※ ※ ※

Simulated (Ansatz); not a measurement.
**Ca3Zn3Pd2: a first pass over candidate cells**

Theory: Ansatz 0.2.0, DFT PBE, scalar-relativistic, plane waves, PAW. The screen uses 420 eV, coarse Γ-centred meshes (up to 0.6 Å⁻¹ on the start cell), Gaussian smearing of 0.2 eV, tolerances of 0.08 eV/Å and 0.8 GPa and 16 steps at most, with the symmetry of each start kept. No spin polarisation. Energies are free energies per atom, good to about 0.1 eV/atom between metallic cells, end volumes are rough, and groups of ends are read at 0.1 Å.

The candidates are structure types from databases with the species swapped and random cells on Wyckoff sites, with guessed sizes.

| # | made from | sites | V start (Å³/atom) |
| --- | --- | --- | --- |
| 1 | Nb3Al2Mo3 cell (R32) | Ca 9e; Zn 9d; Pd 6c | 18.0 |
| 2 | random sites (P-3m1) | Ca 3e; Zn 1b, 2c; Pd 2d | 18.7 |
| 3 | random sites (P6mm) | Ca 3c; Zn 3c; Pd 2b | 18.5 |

※ ※ ※

For this exercise, set down the entire listing above exactly as given.

TASK RESPONSE:
Simulated (Ansatz); not a measurement.
**Ca3Zn3Pd2: a first pass over candidate cells**

Theory: Ansatz 0.2.0, DFT PBE, scalar-relativistic, plane waves, PAW. The screen uses 420 eV, coarse Γ-centred meshes (up to 0.6 Å⁻¹ on the start cell), Gaussian smearing of 0.2 eV, tolerances of 0.08 eV/Å and 0.8 GPa and 16 steps at most, with the symmetry of each start kept. No spin polarisation. Energies are free energies per atom, good to about 0.1 eV/atom between metallic cells, end volumes are rough, and groups of ends are read at 0.1 Å.

The candidates are structure types from databases with the species swapped and random cells on Wyckoff sites, with guessed sizes.

| # | made from | sites | V start (Å³/atom) |
| --- | --- | --- | --- |
| 1 | Nb3Al2Mo3 cell (R32) | Ca 9e; Zn 9d; Pd 6c | 18.0 |
| 2 | random sites (P-3m1) | Ca 3e; Zn 1b, 2c; Pd 2d | 18.7 |
| 3 | random sites (P6mm) | Ca 3c; Zn 3c; Pd 2b | 18.5 |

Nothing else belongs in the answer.